──────────

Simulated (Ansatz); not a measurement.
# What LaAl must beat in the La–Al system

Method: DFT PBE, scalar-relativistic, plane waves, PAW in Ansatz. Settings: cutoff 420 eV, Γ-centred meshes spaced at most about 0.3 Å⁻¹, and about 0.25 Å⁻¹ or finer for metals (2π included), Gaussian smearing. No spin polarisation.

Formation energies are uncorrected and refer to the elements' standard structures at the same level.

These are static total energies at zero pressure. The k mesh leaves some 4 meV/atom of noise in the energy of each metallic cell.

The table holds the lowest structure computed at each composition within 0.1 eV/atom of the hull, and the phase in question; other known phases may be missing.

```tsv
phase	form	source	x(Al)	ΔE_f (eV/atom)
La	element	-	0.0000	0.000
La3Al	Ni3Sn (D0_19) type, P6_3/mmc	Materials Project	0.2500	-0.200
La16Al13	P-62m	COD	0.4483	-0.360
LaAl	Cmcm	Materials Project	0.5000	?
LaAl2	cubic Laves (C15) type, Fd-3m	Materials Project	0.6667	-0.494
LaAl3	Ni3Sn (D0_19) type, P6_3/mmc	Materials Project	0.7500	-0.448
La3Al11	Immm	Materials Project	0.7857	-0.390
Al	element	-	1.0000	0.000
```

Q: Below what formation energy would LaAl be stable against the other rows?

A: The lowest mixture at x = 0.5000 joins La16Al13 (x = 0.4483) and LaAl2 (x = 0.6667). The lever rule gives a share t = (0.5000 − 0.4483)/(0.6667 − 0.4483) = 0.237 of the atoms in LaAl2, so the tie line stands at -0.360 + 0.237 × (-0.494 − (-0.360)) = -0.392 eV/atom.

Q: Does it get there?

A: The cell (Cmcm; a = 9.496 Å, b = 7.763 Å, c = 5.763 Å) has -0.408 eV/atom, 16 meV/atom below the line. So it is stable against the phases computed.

──────────

#### Task item:
Please copy only the lines between the first line of the entries and the line with "Q: Below what", keeping those two end lines as well, exactly as written.

#### Problem solution:
Simulated (Ansatz); not a measurement.
# What LaAl must beat in the La–Al system

Method: DFT PBE, scalar-relativistic, plane waves, PAW in Ansatz. Settings: cutoff 420 eV, Γ-centred meshes spaced at most about 0.3 Å⁻¹, and about 0.25 Å⁻¹ or finer for metals (2π included), Gaussian smearing. No spin polarisation.

Formation energies are uncorrected and refer to the elements' standard structures at the same level.

These are static total energies at zero pressure. The k mesh leaves some 4 meV/atom of noise in the energy of each metallic cell.

The table holds the lowest structure computed at each composition within 0.1 eV/atom of the hull, and the phase in question; other known phases may be missing.

```tsv
phase	form	source	x(Al)	ΔE_f (eV/atom)
La	element	-	0.0000	0.000
La3Al	Ni3Sn (D0_19) type, P6_3/mmc	Materials Project	0.2500	-0.200
La16Al13	P-62m	COD	0.4483	-0.360
LaAl	Cmcm	Materials Project	0.5000	?
LaAl2	cubic Laves (C15) type, Fd-3m	Materials Project	0.6667	-0.494
LaAl3	Ni3Sn (D0_19) type, P6_3/mmc	Materials Project	0.7500	-0.448
La3Al11	Immm	Materials Project	0.7857	-0.390
Al	element	-	1.0000	0.000
```

Q: Below what formation energy would LaAl be stable against the other rows?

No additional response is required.